For this exercise, reproduce the entries below exactly, but only from the line containing "C–O (1.20 Å): the" through the line containing "In this plane, outside", both included.

++++++++++++++++++++

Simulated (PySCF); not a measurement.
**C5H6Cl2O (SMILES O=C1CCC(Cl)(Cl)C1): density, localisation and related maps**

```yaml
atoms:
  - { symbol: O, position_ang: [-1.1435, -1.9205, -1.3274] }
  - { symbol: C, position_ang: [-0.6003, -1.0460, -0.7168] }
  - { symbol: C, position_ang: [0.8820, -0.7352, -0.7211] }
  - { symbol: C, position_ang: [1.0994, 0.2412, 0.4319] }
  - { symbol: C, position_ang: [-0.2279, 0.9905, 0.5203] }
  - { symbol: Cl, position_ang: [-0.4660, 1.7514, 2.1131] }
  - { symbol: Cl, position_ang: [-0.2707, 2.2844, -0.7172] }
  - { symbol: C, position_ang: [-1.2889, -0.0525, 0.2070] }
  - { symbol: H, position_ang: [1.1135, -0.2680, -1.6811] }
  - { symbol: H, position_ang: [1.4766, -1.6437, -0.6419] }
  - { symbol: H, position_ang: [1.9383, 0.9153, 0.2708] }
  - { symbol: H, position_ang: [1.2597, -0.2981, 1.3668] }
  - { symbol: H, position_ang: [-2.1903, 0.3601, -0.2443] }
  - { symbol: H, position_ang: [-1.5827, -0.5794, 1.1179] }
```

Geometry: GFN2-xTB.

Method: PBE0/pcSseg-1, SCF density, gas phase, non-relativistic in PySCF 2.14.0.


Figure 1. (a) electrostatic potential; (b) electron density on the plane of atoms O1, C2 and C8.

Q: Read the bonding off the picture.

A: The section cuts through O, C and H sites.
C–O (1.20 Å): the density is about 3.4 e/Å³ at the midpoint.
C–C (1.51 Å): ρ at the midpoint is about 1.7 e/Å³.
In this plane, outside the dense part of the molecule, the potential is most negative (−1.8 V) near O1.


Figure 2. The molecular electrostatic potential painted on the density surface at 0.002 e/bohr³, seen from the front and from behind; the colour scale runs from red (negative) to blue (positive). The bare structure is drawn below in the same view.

++++++++++++++++++++

▶ **Task output**
C–O (1.20 Å): the density is about 3.4 e/Å³ at the midpoint.
C–C (1.51 Å): ρ at the midpoint is about 1.7 e/Å³.
In this plane, outside the dense part of the molecule, the potential is most negative (−1.8 V) near O1.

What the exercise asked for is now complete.